INFORMATION:
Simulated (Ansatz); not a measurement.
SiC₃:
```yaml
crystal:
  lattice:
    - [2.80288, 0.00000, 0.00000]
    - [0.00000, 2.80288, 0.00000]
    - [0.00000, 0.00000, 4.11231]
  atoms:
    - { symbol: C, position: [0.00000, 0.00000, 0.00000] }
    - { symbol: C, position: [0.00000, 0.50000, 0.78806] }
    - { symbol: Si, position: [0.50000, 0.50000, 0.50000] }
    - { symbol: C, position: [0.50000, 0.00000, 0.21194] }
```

ASSIGNED TASK:
Copy each record from above exactly, and include every line.

RESPONSE BOX:
Simulated (Ansatz); not a measurement.
SiC₃:
```yaml
crystal:
  lattice:
    - [2.80288, 0.00000, 0.00000]
    - [0.00000, 2.80288, 0.00000]
    - [0.00000, 0.00000, 4.11231]
  atoms:
    - { symbol: C, position: [0.00000, 0.00000, 0.00000] }
    - { symbol: C, position: [0.00000, 0.50000, 0.78806] }
    - { symbol: Si, position: [0.50000, 0.50000, 0.50000] }
    - { symbol: C, position: [0.50000, 0.00000, 0.21194] }
```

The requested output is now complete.